_ _ _ _ _

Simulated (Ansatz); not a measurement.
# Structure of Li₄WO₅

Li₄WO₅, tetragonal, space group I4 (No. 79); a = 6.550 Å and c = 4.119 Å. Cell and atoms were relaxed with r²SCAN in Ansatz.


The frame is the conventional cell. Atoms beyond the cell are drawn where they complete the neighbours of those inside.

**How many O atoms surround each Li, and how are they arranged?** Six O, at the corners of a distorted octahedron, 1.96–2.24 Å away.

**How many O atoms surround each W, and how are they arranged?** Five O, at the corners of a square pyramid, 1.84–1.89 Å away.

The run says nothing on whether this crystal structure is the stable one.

_ _ _ _ _

* _ACTION ITEM_
Give the data again exactly, line for line.

* _TASK RESULT_
Simulated (Ansatz); not a measurement.
# Structure of Li₄WO₅

Li₄WO₅, tetragonal, space group I4 (No. 79); a = 6.550 Å and c = 4.119 Å. Cell and atoms were relaxed with r²SCAN in Ansatz.


The frame is the conventional cell. Atoms beyond the cell are drawn where they complete the neighbours of those inside.

**How many O atoms surround each Li, and how are they arranged?** Six O, at the corners of a distorted octahedron, 1.96–2.24 Å away.

**How many O atoms surround each W, and how are they arranged?** Five O, at the corners of a square pyramid, 1.84–1.89 Å away.

The run says nothing on whether this crystal structure is the stable one.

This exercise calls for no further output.